### Work task
Copy out all of the entries, keeping every word the same.

Supplied data below:

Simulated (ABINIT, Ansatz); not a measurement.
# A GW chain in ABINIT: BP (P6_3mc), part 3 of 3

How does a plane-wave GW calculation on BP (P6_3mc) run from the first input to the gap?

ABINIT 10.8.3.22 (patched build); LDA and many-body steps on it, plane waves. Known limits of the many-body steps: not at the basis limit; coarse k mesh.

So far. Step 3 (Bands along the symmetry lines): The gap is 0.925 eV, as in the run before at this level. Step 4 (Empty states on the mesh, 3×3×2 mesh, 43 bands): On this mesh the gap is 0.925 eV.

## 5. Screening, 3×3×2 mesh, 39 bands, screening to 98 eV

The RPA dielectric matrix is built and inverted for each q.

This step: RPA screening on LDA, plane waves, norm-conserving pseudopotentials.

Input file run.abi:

End of Supplied data.

### Task answer
Simulated (ABINIT, Ansatz); not a measurement.
# A GW chain in ABINIT: BP (P6_3mc), part 3 of 3

How does a plane-wave GW calculation on BP (P6_3mc) run from the first input to the gap?

ABINIT 10.8.3.22 (patched build); LDA and many-body steps on it, plane waves. Known limits of the many-body steps: not at the basis limit; coarse k mesh.

So far. Step 3 (Bands along the symmetry lines): The gap is 0.925 eV, as in the run before at this level. Step 4 (Empty states on the mesh, 3×3×2 mesh, 43 bands): On this mesh the gap is 0.925 eV.

## 5. Screening, 3×3×2 mesh, 39 bands, screening to 98 eV

The RPA dielectric matrix is built and inverted for each q.

This step: RPA screening on LDA, plane waves, norm-conserving pseudopotentials.

Input file run.abi:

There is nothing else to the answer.